-- Work order --
Each record that follows must be reproduced exactly.

-- Dataset entries --
===============

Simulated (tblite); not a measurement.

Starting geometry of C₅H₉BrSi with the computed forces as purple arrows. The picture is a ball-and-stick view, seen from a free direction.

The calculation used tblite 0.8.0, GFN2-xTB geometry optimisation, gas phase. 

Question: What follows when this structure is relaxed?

===============

-- Your solution --
Simulated (tblite); not a measurement.

Starting geometry of C₅H₉BrSi with the computed forces as purple arrows. The picture is a ball-and-stick view, seen from a free direction.

The calculation used tblite 0.8.0, GFN2-xTB geometry optimisation, gas phase. 

Question: What follows when this structure is relaxed?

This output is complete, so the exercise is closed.